- [RECORDS SHOWN]:
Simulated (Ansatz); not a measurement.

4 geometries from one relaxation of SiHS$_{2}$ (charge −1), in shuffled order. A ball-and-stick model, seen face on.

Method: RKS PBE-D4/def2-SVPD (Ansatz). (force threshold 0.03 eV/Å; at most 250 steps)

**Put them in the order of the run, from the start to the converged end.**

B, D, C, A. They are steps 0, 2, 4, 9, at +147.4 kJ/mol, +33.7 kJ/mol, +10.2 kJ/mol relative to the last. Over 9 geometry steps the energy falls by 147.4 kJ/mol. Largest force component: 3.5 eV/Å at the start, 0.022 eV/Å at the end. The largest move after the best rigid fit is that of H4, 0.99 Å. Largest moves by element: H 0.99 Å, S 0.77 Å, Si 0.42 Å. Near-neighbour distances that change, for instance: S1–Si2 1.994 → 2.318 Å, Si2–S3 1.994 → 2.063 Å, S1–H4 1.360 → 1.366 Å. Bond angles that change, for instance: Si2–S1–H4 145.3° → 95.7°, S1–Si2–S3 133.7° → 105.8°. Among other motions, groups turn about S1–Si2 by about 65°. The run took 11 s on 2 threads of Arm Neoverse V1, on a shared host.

- [TASK ITEM]: From the listing above, repeat exactly the lines starting at the line that includes "4 geometries from" and ending at the line that includes "the converged end.**", with nothing outside that span.

- [TASK SOLUTION]:
4 geometries from one relaxation of SiHS$_{2}$ (charge −1), in shuffled order. A ball-and-stick model, seen face on.

Method: RKS PBE-D4/def2-SVPD (Ansatz). (force threshold 0.03 eV/Å; at most 250 steps)

**Put them in the order of the run, from the start to the converged end.**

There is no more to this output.